| Work order |
All of the records below should be output exactly.

+--
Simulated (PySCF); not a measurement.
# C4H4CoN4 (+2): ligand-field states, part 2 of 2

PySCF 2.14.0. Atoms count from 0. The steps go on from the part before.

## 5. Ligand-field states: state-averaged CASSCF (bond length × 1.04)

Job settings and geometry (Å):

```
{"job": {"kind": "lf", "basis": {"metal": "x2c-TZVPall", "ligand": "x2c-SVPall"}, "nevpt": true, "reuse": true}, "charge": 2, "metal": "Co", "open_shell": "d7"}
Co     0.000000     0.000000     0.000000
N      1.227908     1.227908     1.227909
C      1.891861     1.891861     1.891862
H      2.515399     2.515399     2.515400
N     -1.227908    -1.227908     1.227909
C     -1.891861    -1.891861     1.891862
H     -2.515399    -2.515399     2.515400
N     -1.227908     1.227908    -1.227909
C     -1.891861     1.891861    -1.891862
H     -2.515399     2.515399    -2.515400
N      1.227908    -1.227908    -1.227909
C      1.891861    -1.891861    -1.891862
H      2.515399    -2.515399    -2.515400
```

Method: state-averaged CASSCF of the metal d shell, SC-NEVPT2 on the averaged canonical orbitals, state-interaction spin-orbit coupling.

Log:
+--

| Your response |
Simulated (PySCF); not a measurement.
# C4H4CoN4 (+2): ligand-field states, part 2 of 2

PySCF 2.14.0. Atoms count from 0. The steps go on from the part before.

## 5. Ligand-field states: state-averaged CASSCF (bond length × 1.04)

Job settings and geometry (Å):

```
{"job": {"kind": "lf", "basis": {"metal": "x2c-TZVPall", "ligand": "x2c-SVPall"}, "nevpt": true, "reuse": true}, "charge": 2, "metal": "Co", "open_shell": "d7"}
Co     0.000000     0.000000     0.000000
N      1.227908     1.227908     1.227909
C      1.891861     1.891861     1.891862
H      2.515399     2.515399     2.515400
N     -1.227908    -1.227908     1.227909
C     -1.891861    -1.891861     1.891862
H     -2.515399    -2.515399     2.515400
N     -1.227908     1.227908    -1.227909
C     -1.891861     1.891861    -1.891862
H     -2.515399     2.515399    -2.515400
N      1.227908    -1.227908    -1.227909
C      1.891861    -1.891861    -1.891862
H      2.515399    -2.515399    -2.515400
```

Method: state-averaged CASSCF of the metal d shell, SC-NEVPT2 on the averaged canonical orbitals, state-interaction spin-orbit coupling.

Log:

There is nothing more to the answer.